**Work task**: Write out the records below once more, exactly as they stand.

**Supplied entries**:
·····

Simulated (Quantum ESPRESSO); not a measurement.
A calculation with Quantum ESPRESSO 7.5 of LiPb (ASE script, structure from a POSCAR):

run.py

·····

**Solution**:
Simulated (Quantum ESPRESSO); not a measurement.
A calculation with Quantum ESPRESSO 7.5 of LiPb (ASE script, structure from a POSCAR):

run.py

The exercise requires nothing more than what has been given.